Assignment
When the line containing "- Free energy: -42309.2264" appears in the data below, begin copying there and stop only after the line containing "- Energy extrapolated".

_ _ _ _

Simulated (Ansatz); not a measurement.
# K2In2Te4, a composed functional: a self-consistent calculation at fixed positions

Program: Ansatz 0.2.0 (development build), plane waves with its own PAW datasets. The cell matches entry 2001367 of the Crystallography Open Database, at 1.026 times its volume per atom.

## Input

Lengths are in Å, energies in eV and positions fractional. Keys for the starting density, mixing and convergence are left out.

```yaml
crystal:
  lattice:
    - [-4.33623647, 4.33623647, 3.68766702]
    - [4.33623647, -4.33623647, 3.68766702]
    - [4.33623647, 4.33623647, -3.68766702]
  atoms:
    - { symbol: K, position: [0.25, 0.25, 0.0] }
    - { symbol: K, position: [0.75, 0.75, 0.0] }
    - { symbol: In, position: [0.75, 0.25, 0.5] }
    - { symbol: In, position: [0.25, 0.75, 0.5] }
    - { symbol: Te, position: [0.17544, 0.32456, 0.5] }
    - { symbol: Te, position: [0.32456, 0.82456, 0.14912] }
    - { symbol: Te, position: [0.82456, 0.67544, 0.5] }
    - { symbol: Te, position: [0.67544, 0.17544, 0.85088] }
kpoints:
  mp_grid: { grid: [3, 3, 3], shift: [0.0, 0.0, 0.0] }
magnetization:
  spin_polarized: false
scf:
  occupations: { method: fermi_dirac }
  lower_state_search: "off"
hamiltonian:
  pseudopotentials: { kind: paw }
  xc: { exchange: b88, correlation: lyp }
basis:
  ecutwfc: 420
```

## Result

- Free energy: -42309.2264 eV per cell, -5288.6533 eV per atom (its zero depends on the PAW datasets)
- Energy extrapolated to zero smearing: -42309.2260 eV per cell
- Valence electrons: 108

_ _ _ _

Solution
- Free energy: -42309.2264 eV per cell, -5288.6533 eV per atom (its zero depends on the PAW datasets)
- Energy extrapolated to zero smearing: -42309.2260 eV per cell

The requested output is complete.